■ ■ ■ ■ ■

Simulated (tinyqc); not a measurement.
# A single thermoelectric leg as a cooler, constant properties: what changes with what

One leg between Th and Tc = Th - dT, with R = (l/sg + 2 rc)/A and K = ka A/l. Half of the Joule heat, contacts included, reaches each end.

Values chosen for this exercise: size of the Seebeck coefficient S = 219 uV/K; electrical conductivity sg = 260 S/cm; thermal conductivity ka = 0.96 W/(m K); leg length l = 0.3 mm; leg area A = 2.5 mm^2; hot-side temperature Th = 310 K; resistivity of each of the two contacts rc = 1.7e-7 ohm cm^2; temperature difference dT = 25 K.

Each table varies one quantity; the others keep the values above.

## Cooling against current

■ ■ ■ ■ ■

Brief ->
Reproduce the records above in full and with exact wording.

Exercise solution ->
Simulated (tinyqc); not a measurement.
# A single thermoelectric leg as a cooler, constant properties: what changes with what

One leg between Th and Tc = Th - dT, with R = (l/sg + 2 rc)/A and K = ka A/l. Half of the Joule heat, contacts included, reaches each end.

Values chosen for this exercise: size of the Seebeck coefficient S = 219 uV/K; electrical conductivity sg = 260 S/cm; thermal conductivity ka = 0.96 W/(m K); leg length l = 0.3 mm; leg area A = 2.5 mm^2; hot-side temperature Th = 310 K; resistivity of each of the two contacts rc = 1.7e-7 ohm cm^2; temperature difference dT = 25 K.

Each table varies one quantity; the others keep the values above.

## Cooling against current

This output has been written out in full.